Segment Open

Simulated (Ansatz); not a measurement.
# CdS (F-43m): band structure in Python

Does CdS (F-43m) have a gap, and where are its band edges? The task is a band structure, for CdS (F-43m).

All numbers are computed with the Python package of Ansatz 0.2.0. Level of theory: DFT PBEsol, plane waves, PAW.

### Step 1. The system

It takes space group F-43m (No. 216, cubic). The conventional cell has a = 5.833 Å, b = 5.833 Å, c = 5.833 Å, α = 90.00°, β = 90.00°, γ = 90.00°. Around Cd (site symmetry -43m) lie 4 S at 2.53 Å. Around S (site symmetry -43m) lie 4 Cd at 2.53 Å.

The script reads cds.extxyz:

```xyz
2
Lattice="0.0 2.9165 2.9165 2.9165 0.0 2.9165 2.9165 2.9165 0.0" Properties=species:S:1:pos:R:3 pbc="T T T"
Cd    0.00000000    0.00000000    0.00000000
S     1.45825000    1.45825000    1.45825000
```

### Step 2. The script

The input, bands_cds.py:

Segment Closed

▸ Requirement
Using the data above, repeat exactly the lines that begin at the line with "Does CdS (F-43m)" and end at the line with "### Step 1. The system", both ends included.

▸ Written reply
Does CdS (F-43m) have a gap, and where are its band edges? The task is a band structure, for CdS (F-43m).

All numbers are computed with the Python package of Ansatz 0.2.0. Level of theory: DFT PBEsol, plane waves, PAW.

### Step 1. The system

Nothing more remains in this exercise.